- Requirement: Repeat the entries below exactly. Begin with the first line and end with the line that contains "## Step 1: The cell of the first run".

- Dataset:
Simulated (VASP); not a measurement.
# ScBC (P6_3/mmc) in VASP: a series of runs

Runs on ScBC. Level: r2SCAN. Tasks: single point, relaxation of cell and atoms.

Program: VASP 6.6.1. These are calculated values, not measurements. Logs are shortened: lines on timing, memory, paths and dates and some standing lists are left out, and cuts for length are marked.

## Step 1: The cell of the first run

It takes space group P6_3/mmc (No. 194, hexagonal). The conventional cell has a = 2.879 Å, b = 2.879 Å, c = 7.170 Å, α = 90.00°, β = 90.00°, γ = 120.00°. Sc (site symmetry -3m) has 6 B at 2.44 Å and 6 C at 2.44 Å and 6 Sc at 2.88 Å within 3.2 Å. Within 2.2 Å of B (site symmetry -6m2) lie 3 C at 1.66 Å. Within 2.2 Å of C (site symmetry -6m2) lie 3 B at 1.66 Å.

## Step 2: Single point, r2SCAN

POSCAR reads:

- Answer section:
Simulated (VASP); not a measurement.
# ScBC (P6_3/mmc) in VASP: a series of runs

Runs on ScBC. Level: r2SCAN. Tasks: single point, relaxation of cell and atoms.

Program: VASP 6.6.1. These are calculated values, not measurements. Logs are shortened: lines on timing, memory, paths and dates and some standing lists are left out, and cuts for length are marked.

## Step 1: The cell of the first run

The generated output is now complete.